/---
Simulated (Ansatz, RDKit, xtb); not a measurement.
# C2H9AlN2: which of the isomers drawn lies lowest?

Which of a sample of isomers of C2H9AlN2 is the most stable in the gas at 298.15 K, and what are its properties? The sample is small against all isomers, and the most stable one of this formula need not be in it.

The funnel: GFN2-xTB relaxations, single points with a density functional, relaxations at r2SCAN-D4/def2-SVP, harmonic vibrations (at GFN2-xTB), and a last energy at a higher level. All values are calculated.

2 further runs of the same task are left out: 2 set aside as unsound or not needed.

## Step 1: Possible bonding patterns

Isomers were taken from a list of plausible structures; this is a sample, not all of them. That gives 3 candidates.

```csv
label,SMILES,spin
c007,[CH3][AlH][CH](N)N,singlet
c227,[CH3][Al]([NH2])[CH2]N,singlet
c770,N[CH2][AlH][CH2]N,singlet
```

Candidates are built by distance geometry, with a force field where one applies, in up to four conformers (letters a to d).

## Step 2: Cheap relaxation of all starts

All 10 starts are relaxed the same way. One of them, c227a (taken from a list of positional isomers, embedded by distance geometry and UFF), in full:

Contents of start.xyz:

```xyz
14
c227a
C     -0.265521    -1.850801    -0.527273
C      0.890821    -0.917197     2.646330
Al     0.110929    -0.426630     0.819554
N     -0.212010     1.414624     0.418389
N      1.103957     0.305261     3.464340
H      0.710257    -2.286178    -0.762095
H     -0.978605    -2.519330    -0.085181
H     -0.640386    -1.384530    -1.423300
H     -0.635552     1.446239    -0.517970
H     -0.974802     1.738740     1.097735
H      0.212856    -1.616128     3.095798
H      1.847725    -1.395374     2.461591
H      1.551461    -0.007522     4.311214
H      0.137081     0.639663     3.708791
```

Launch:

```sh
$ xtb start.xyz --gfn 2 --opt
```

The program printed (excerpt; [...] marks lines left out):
\---

- _BRIEF_
Exact duplication is required for the lines above, from the line that contains "## Step 1: Possible bonding patterns" to the line that contains "## Step 2: Cheap relaxation of all starts", inclusive; omit all others.

- _RESPONSE BOX_
## Step 1: Possible bonding patterns

Isomers were taken from a list of plausible structures; this is a sample, not all of them. That gives 3 candidates.

```csv
label,SMILES,spin
c007,[CH3][AlH][CH](N)N,singlet
c227,[CH3][Al]([NH2])[CH2]N,singlet
c770,N[CH2][AlH][CH2]N,singlet
```

Candidates are built by distance geometry, with a force field where one applies, in up to four conformers (letters a to d).

## Step 2: Cheap relaxation of all starts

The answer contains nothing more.